▶ _WORK REQUEST_: Reproduce the records exactly through the line with "# Eu4Si8Ir8, PBE: a".

== Segment start ==

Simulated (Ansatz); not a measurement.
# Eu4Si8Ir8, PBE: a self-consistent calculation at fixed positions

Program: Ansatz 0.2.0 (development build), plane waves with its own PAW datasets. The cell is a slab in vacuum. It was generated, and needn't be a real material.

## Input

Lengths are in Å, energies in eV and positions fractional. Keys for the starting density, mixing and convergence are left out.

== Segment end ==

▶ _TASK OUTPUT_:
Simulated (Ansatz); not a measurement.
# Eu4Si8Ir8, PBE: a self-consistent calculation at fixed positions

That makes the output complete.